§ **Record excerpts**
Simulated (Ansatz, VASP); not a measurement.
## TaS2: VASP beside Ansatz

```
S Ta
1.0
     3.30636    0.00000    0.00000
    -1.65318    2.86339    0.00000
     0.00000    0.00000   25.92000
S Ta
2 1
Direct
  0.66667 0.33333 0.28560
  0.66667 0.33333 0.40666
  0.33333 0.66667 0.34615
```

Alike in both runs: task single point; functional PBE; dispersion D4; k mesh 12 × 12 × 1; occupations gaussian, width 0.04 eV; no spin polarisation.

§ **Assignment**
Print all the entries exactly as written.

§ **Exercise answer**
Simulated (Ansatz, VASP); not a measurement.
## TaS2: VASP beside Ansatz

```
S Ta
1.0
     3.30636    0.00000    0.00000
    -1.65318    2.86339    0.00000
     0.00000    0.00000   25.92000
S Ta
2 1
Direct
  0.66667 0.33333 0.28560
  0.66667 0.33333 0.40666
  0.33333 0.66667 0.34615
```

Alike in both runs: task single point; functional PBE; dispersion D4; k mesh 12 × 12 × 1; occupations gaussian, width 0.04 eV; no spin polarisation.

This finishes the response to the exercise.